Start of Listed records

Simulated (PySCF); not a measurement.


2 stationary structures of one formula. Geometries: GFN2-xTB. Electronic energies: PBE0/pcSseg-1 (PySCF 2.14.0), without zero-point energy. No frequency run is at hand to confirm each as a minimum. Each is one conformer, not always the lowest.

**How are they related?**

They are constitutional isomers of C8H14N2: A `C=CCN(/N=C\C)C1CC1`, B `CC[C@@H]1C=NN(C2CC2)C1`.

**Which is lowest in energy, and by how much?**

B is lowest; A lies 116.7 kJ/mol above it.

End of Listed records

> [Work instruction]: Set the material down exactly as written, starting at its first line. The line containing "by how much?**" is the last one to include.

> [Expected answer]:
Simulated (PySCF); not a measurement.


2 stationary structures of one formula. Geometries: GFN2-xTB. Electronic energies: PBE0/pcSseg-1 (PySCF 2.14.0), without zero-point energy. No frequency run is at hand to confirm each as a minimum. Each is one conformer, not always the lowest.

**How are they related?**

They are constitutional isomers of C8H14N2: A `C=CCN(/N=C\C)C1CC1`, B `CC[C@@H]1C=NN(C2CC2)C1`.

**Which is lowest in energy, and by how much?**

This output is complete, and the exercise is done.